Start of Source information

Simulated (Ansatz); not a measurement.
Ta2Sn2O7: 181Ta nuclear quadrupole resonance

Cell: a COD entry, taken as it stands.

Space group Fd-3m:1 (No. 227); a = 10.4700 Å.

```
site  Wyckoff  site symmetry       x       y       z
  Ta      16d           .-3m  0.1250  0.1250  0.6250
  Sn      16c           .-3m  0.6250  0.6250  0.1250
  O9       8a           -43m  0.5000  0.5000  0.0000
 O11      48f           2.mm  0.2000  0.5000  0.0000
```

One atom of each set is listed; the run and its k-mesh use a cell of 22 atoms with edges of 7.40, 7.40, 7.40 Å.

End of Source information

Output the entire listing precisely as it stands.

Simulated (Ansatz); not a measurement.
Ta2Sn2O7: 181Ta nuclear quadrupole resonance

Cell: a COD entry, taken as it stands.

Space group Fd-3m:1 (No. 227); a = 10.4700 Å.

```
site  Wyckoff  site symmetry       x       y       z
  Ta      16d           .-3m  0.1250  0.1250  0.6250
  Sn      16c           .-3m  0.6250  0.6250  0.1250
  O9       8a           -43m  0.5000  0.5000  0.0000
 O11      48f           2.mm  0.2000  0.5000  0.0000
```

One atom of each set is listed; the run and its k-mesh use a cell of 22 atoms with edges of 7.40, 7.40, 7.40 Å.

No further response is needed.